(WORK ORDER): Repeat only the lines below from the one containing "Method: DFT PBE, scalar-relativistic, plane" through the one containing "Answer. It is", inclusive, exactly as written.

(STORED DATA):
--- START ---

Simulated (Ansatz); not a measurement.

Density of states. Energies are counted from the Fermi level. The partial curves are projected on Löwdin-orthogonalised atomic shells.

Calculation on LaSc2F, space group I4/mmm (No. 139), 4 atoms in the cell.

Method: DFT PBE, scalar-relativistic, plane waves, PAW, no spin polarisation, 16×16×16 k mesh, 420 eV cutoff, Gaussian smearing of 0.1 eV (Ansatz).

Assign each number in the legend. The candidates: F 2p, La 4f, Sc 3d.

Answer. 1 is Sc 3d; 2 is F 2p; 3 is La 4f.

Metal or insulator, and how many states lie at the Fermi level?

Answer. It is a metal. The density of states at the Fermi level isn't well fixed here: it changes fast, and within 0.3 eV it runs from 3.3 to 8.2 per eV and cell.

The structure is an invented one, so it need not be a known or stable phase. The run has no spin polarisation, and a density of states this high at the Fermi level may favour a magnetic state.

--- END ---

(EXPECTED ANSWER):
Method: DFT PBE, scalar-relativistic, plane waves, PAW, no spin polarisation, 16×16×16 k mesh, 420 eV cutoff, Gaussian smearing of 0.1 eV (Ansatz).

Assign each number in the legend. The candidates: F 2p, La 4f, Sc 3d.

Answer. 1 is Sc 3d; 2 is F 2p; 3 is La 4f.

Metal or insulator, and how many states lie at the Fermi level?

Answer. It is a metal. The density of states at the Fermi level isn't well fixed here: it changes fast, and within 0.3 eV it runs from 3.3 to 8.2 per eV and cell.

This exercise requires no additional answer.